**Work item**
Everything in the records should be repeated exactly.

**Data for analysis**
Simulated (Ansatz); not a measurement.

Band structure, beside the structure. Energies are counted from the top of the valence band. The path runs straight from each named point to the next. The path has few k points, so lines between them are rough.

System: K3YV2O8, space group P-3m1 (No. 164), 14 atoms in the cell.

**Solution**
Simulated (Ansatz); not a measurement.

Band structure, beside the structure. Energies are counted from the top of the valence band. The path runs straight from each named point to the next. The path has few k points, so lines between them are rough.

System: K3YV2O8, space group P-3m1 (No. 164), 14 atoms in the cell.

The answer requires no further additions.